────

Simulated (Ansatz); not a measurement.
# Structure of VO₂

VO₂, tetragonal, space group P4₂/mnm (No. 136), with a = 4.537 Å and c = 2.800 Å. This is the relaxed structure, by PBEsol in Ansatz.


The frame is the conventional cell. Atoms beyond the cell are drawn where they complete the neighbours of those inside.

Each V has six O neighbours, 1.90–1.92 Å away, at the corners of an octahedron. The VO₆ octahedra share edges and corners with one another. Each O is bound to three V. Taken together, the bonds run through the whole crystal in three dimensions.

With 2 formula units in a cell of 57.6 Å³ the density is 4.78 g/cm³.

────

**Action item**: Beginning with the line containing "# Structure of VO₂" in the material above, copy every line exactly until you have copied the line containing "The frame is".

**Your solution**:
# Structure of VO₂

VO₂, tetragonal, space group P4₂/mnm (No. 136), with a = 4.537 Å and c = 2.800 Å. This is the relaxed structure, by PBEsol in Ansatz.


The frame is the conventional cell. Atoms beyond the cell are drawn where they complete the neighbours of those inside.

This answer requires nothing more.